**Dataset content:**
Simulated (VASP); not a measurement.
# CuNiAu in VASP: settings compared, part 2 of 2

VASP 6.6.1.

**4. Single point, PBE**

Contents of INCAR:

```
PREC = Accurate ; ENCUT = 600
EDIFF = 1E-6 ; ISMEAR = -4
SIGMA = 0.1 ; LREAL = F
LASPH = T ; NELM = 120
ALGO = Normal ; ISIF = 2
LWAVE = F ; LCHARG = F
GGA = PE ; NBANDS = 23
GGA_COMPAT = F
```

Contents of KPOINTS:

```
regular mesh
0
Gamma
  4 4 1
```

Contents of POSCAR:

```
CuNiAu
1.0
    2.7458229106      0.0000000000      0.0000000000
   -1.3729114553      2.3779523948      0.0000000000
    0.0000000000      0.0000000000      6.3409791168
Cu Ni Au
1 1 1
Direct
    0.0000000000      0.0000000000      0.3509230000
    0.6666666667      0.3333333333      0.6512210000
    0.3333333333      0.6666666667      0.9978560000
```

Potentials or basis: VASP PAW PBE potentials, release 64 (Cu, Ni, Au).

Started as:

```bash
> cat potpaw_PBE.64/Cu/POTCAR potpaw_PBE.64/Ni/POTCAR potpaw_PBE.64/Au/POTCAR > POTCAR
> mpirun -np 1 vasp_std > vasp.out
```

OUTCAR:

**Work request:** Every line of the listing should be reproduced exactly.

**Written reply:**
Simulated (VASP); not a measurement.
# CuNiAu in VASP: settings compared, part 2 of 2

VASP 6.6.1.

**4. Single point, PBE**

Contents of INCAR:

```
PREC = Accurate ; ENCUT = 600
EDIFF = 1E-6 ; ISMEAR = -4
SIGMA = 0.1 ; LREAL = F
LASPH = T ; NELM = 120
ALGO = Normal ; ISIF = 2
LWAVE = F ; LCHARG = F
GGA = PE ; NBANDS = 23
GGA_COMPAT = F
```

Contents of KPOINTS:

```
regular mesh
0
Gamma
  4 4 1
```

Contents of POSCAR:

```
CuNiAu
1.0
    2.7458229106      0.0000000000      0.0000000000
   -1.3729114553      2.3779523948      0.0000000000
    0.0000000000      0.0000000000      6.3409791168
Cu Ni Au
1 1 1
Direct
    0.0000000000      0.0000000000      0.3509230000
    0.6666666667      0.3333333333      0.6512210000
    0.3333333333      0.6666666667      0.9978560000
```

Potentials or basis: VASP PAW PBE potentials, release 64 (Cu, Ni, Au).

Started as:

```bash
> cat potpaw_PBE.64/Cu/POTCAR potpaw_PBE.64/Ni/POTCAR potpaw_PBE.64/Au/POTCAR > POTCAR
> mpirun -np 1 vasp_std > vasp.out
```

OUTCAR:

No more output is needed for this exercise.